------------------------------------------------------------

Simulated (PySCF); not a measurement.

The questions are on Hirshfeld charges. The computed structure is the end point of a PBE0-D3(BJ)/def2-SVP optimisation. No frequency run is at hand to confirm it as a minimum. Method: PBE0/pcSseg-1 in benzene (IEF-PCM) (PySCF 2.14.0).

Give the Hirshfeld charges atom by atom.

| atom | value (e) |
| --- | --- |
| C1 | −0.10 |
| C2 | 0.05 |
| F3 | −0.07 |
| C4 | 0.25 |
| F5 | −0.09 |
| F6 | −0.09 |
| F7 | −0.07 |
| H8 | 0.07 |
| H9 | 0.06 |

------------------------------------------------------------

Your reply should repeat the entries above in full, with every character intact.

#### TASK RESULT:
Simulated (PySCF); not a measurement.

The questions are on Hirshfeld charges. The computed structure is the end point of a PBE0-D3(BJ)/def2-SVP optimisation. No frequency run is at hand to confirm it as a minimum. Method: PBE0/pcSseg-1 in benzene (IEF-PCM) (PySCF 2.14.0).

Give the Hirshfeld charges atom by atom.

| atom | value (e) |
| --- | --- |
| C1 | −0.10 |
| C2 | 0.05 |
| F3 | −0.07 |
| C4 | 0.25 |
| F5 | −0.09 |
| F6 | −0.09 |
| F7 | −0.07 |
| H8 | 0.07 |
| H9 | 0.06 |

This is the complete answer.